**Work task:** From the first line of the data below, repeat each line exactly until you reach the line with "Question: Where do the PBEsol"; include that line too.

** Data excerpts follows **

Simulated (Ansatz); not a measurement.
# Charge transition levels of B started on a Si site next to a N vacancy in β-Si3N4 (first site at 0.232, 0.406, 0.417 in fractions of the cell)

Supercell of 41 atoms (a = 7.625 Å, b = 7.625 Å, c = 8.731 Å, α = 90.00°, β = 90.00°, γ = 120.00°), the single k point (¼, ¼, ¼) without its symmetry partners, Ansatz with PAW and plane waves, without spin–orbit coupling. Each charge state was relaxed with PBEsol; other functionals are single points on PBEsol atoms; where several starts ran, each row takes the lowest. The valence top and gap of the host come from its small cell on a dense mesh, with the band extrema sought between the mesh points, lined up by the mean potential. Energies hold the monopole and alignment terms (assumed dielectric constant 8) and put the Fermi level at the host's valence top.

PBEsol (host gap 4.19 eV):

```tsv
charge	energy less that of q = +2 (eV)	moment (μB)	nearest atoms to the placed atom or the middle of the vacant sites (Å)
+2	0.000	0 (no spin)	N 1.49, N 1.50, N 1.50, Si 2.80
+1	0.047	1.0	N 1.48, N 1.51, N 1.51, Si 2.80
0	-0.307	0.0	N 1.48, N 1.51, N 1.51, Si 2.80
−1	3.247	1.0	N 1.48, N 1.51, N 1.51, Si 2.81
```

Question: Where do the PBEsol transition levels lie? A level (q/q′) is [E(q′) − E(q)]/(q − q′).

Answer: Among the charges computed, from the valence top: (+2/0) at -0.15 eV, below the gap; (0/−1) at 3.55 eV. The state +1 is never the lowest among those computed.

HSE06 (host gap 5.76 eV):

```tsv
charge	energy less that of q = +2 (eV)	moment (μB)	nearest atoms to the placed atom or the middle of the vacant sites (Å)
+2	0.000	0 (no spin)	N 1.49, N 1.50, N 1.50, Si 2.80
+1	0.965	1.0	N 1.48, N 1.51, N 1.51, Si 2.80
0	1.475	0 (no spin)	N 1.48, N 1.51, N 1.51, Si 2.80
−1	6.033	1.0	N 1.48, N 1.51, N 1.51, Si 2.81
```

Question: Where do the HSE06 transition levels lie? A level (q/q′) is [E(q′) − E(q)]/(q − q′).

** End of Data excerpts **

**Answer space:**
Simulated (Ansatz); not a measurement.
# Charge transition levels of B started on a Si site next to a N vacancy in β-Si3N4 (first site at 0.232, 0.406, 0.417 in fractions of the cell)

Supercell of 41 atoms (a = 7.625 Å, b = 7.625 Å, c = 8.731 Å, α = 90.00°, β = 90.00°, γ = 120.00°), the single k point (¼, ¼, ¼) without its symmetry partners, Ansatz with PAW and plane waves, without spin–orbit coupling. Each charge state was relaxed with PBEsol; other functionals are single points on PBEsol atoms; where several starts ran, each row takes the lowest. The valence top and gap of the host come from its small cell on a dense mesh, with the band extrema sought between the mesh points, lined up by the mean potential. Energies hold the monopole and alignment terms (assumed dielectric constant 8) and put the Fermi level at the host's valence top.

PBEsol (host gap 4.19 eV):

```tsv
charge	energy less that of q = +2 (eV)	moment (μB)	nearest atoms to the placed atom or the middle of the vacant sites (Å)
+2	0.000	0 (no spin)	N 1.49, N 1.50, N 1.50, Si 2.80
+1	0.047	1.0	N 1.48, N 1.51, N 1.51, Si 2.80
0	-0.307	0.0	N 1.48, N 1.51, N 1.51, Si 2.80
−1	3.247	1.0	N 1.48, N 1.51, N 1.51, Si 2.81
```

Question: Where do the PBEsol transition levels lie? A level (q/q′) is [E(q′) − E(q)]/(q − q′).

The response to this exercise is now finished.